**Information given**
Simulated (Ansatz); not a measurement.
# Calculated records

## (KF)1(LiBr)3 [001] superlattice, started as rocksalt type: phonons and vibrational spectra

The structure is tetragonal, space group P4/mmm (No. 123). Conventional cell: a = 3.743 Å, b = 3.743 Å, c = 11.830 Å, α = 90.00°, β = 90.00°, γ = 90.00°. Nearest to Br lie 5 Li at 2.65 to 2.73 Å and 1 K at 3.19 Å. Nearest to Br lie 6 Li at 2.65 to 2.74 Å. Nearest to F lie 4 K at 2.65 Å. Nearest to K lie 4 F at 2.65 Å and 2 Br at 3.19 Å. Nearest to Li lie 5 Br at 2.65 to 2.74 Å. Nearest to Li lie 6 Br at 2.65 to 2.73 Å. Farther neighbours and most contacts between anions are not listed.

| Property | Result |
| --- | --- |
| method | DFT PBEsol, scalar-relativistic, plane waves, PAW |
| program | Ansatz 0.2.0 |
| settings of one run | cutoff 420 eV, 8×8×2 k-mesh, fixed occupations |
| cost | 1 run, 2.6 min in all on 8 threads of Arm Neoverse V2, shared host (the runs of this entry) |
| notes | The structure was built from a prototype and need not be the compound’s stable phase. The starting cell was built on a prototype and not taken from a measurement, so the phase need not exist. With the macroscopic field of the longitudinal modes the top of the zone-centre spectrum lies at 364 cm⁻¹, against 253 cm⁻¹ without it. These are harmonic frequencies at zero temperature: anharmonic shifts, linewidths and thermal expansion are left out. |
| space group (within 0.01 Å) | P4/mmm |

**Work item**
Please restate the whole listing word for word.

**Solution**
Simulated (Ansatz); not a measurement.
# Calculated records

## (KF)1(LiBr)3 [001] superlattice, started as rocksalt type: phonons and vibrational spectra

The structure is tetragonal, space group P4/mmm (No. 123). Conventional cell: a = 3.743 Å, b = 3.743 Å, c = 11.830 Å, α = 90.00°, β = 90.00°, γ = 90.00°. Nearest to Br lie 5 Li at 2.65 to 2.73 Å and 1 K at 3.19 Å. Nearest to Br lie 6 Li at 2.65 to 2.74 Å. Nearest to F lie 4 K at 2.65 Å. Nearest to K lie 4 F at 2.65 Å and 2 Br at 3.19 Å. Nearest to Li lie 5 Br at 2.65 to 2.74 Å. Nearest to Li lie 6 Br at 2.65 to 2.73 Å. Farther neighbours and most contacts between anions are not listed.

| Property | Result |
| --- | --- |
| method | DFT PBEsol, scalar-relativistic, plane waves, PAW |
| program | Ansatz 0.2.0 |
| settings of one run | cutoff 420 eV, 8×8×2 k-mesh, fixed occupations |
| cost | 1 run, 2.6 min in all on 8 threads of Arm Neoverse V2, shared host (the runs of this entry) |
| notes | The structure was built from a prototype and need not be the compound’s stable phase. The starting cell was built on a prototype and not taken from a measurement, so the phase need not exist. With the macroscopic field of the longitudinal modes the top of the zone-centre spectrum lies at 364 cm⁻¹, against 253 cm⁻¹ without it. These are harmonic frequencies at zero temperature: anharmonic shifts, linewidths and thermal expansion are left out. |
| space group (within 0.01 Å) | P4/mmm |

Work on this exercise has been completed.